**Assignment**
The records follow. Give them all back exactly.

**Excerpted data**
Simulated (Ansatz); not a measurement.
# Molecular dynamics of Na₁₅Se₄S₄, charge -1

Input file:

**Response**
Simulated (Ansatz); not a measurement.
# Molecular dynamics of Na₁₅Se₄S₄, charge -1

Input file:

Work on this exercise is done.